# [Brief]
The records follow. Retype them without a single change.

Segment Open
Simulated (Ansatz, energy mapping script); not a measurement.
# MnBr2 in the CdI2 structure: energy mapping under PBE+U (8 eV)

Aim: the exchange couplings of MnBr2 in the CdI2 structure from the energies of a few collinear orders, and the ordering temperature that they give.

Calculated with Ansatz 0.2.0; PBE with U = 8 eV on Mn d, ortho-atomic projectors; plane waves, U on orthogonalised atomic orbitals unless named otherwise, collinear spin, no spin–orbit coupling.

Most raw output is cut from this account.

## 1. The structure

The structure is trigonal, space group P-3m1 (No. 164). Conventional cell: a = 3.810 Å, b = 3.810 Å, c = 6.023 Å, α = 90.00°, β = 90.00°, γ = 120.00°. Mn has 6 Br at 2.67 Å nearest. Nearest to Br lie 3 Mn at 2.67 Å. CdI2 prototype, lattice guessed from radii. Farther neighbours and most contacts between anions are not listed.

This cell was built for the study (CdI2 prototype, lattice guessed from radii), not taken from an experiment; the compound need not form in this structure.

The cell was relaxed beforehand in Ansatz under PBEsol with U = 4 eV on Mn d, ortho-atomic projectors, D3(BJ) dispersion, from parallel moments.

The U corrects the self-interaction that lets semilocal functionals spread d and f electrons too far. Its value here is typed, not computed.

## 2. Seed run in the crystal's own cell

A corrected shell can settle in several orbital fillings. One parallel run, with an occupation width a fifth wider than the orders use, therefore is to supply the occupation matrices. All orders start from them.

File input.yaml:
Segment Closed

# [Worked solution]
Simulated (Ansatz, energy mapping script); not a measurement.
# MnBr2 in the CdI2 structure: energy mapping under PBE+U (8 eV)

Aim: the exchange couplings of MnBr2 in the CdI2 structure from the energies of a few collinear orders, and the ordering temperature that they give.

Calculated with Ansatz 0.2.0; PBE with U = 8 eV on Mn d, ortho-atomic projectors; plane waves, U on orthogonalised atomic orbitals unless named otherwise, collinear spin, no spin–orbit coupling.

Most raw output is cut from this account.

## 1. The structure

The structure is trigonal, space group P-3m1 (No. 164). Conventional cell: a = 3.810 Å, b = 3.810 Å, c = 6.023 Å, α = 90.00°, β = 90.00°, γ = 120.00°. Mn has 6 Br at 2.67 Å nearest. Nearest to Br lie 3 Mn at 2.67 Å. CdI2 prototype, lattice guessed from radii. Farther neighbours and most contacts between anions are not listed.

This cell was built for the study (CdI2 prototype, lattice guessed from radii), not taken from an experiment; the compound need not form in this structure.

The cell was relaxed beforehand in Ansatz under PBEsol with U = 4 eV on Mn d, ortho-atomic projectors, D3(BJ) dispersion, from parallel moments.

The U corrects the self-interaction that lets semilocal functionals spread d and f electrons too far. Its value here is typed, not computed.

## 2. Seed run in the crystal's own cell

A corrected shell can settle in several orbital fillings. One parallel run, with an occupation width a fifth wider than the orders use, therefore is to supply the occupation matrices. All orders start from them.

File input.yaml:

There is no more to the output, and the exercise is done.